::::

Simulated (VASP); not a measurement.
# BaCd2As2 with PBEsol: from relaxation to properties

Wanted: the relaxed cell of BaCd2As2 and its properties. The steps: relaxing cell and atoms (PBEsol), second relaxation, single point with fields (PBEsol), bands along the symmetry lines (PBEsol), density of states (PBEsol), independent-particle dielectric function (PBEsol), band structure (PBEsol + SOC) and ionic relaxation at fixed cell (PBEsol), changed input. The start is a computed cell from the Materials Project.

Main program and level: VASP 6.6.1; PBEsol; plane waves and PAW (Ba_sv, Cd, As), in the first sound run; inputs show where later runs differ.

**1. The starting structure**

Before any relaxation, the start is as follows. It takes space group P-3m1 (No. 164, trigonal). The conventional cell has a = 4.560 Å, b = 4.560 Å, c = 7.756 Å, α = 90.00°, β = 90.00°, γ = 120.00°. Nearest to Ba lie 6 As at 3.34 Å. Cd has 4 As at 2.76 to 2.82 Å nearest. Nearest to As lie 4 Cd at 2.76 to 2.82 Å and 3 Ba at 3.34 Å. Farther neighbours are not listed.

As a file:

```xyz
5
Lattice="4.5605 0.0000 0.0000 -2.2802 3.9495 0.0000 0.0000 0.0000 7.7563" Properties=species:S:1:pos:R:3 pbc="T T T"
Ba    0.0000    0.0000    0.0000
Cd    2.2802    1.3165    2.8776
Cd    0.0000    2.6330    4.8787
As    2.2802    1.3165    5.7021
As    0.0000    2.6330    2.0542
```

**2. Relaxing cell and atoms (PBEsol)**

::::

## Work instruction
Give a word-for-word copy of the records.

## Reply
Simulated (VASP); not a measurement.
# BaCd2As2 with PBEsol: from relaxation to properties

Wanted: the relaxed cell of BaCd2As2 and its properties. The steps: relaxing cell and atoms (PBEsol), second relaxation, single point with fields (PBEsol), bands along the symmetry lines (PBEsol), density of states (PBEsol), independent-particle dielectric function (PBEsol), band structure (PBEsol + SOC) and ionic relaxation at fixed cell (PBEsol), changed input. The start is a computed cell from the Materials Project.

Main program and level: VASP 6.6.1; PBEsol; plane waves and PAW (Ba_sv, Cd, As), in the first sound run; inputs show where later runs differ.

**1. The starting structure**

Before any relaxation, the start is as follows. It takes space group P-3m1 (No. 164, trigonal). The conventional cell has a = 4.560 Å, b = 4.560 Å, c = 7.756 Å, α = 90.00°, β = 90.00°, γ = 120.00°. Nearest to Ba lie 6 As at 3.34 Å. Cd has 4 As at 2.76 to 2.82 Å nearest. Nearest to As lie 4 Cd at 2.76 to 2.82 Å and 3 Ba at 3.34 Å. Farther neighbours are not listed.

As a file:

```xyz
5
Lattice="4.5605 0.0000 0.0000 -2.2802 3.9495 0.0000 0.0000 0.0000 7.7563" Properties=species:S:1:pos:R:3 pbc="T T T"
Ba    0.0000    0.0000    0.0000
Cd    2.2802    1.3165    2.8776
Cd    0.0000    2.6330    4.8787
As    2.2802    1.3165    5.7021
As    0.0000    2.6330    2.0542
```

**2. Relaxing cell and atoms (PBEsol)**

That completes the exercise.